_Required action_. Stopping at the line that holds "# Hf4Pt4I2O2Cl2, a", repeat the lines below exactly, starting from the very first and including that final line.

_The data_.
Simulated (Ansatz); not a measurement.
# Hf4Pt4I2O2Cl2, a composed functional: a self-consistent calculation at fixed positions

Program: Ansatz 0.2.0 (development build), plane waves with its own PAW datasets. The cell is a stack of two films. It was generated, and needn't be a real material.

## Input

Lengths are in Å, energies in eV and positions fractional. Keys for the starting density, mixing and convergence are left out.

_Task output_.
Simulated (Ansatz); not a measurement.
# Hf4Pt4I2O2Cl2, a composed functional: a self-consistent calculation at fixed positions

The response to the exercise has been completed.